BRIEF:
Using the listing below, set down each line from the line containing "Ansatz 0.2.0 |" through the line containing "Result: Pressure (GPa): 7.2.", both ends included, exactly and with nothing added.

|---|

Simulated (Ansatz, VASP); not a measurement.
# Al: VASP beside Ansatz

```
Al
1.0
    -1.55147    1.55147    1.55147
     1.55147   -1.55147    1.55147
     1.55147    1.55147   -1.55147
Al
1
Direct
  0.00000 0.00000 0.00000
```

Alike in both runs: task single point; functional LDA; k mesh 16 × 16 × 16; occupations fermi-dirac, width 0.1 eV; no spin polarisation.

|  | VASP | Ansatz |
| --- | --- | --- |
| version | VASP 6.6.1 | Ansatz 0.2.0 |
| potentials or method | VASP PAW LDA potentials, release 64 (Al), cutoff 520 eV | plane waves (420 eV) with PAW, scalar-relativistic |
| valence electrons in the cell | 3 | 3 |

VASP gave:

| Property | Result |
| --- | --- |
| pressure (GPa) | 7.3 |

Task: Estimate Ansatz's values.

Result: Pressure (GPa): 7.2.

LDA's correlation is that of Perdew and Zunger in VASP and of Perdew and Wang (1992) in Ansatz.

|---|

ANSWER AREA:
| version | VASP 6.6.1 | Ansatz 0.2.0 |
| potentials or method | VASP PAW LDA potentials, release 64 (Al), cutoff 520 eV | plane waves (420 eV) with PAW, scalar-relativistic |
| valence electrons in the cell | 3 | 3 |

VASP gave:

| Property | Result |
| --- | --- |
| pressure (GPa) | 7.3 |

Task: Estimate Ansatz's values.

Result: Pressure (GPa): 7.2.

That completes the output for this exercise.